## Extracted entries
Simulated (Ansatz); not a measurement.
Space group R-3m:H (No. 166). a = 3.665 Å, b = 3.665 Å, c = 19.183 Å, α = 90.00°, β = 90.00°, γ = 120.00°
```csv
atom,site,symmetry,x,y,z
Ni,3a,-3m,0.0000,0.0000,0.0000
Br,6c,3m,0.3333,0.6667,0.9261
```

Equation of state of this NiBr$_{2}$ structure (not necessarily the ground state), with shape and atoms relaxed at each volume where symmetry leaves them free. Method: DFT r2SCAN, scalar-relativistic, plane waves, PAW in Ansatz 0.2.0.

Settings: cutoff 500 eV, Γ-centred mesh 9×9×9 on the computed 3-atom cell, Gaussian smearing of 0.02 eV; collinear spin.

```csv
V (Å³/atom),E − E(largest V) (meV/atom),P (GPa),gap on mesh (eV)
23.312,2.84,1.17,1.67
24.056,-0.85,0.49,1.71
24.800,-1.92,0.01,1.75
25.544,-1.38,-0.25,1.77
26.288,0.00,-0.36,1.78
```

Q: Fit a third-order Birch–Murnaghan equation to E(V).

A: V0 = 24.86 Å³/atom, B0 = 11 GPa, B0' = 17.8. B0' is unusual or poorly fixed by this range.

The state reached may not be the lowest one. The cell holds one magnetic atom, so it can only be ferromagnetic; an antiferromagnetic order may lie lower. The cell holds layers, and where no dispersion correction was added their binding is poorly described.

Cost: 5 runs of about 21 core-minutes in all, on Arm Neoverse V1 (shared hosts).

## Activity
Of the entries above, repeat exactly the lines between the line with "A: V0 = 24.86" and the line with "The state reached", inclusive, and no others.

## Task answer
A: V0 = 24.86 Å³/atom, B0 = 11 GPa, B0' = 17.8. B0' is unusual or poorly fixed by this range.

The state reached may not be the lowest one. The cell holds one magnetic atom, so it can only be ferromagnetic; an antiferromagnetic order may lie lower. The cell holds layers, and where no dispersion correction was added their binding is poorly described.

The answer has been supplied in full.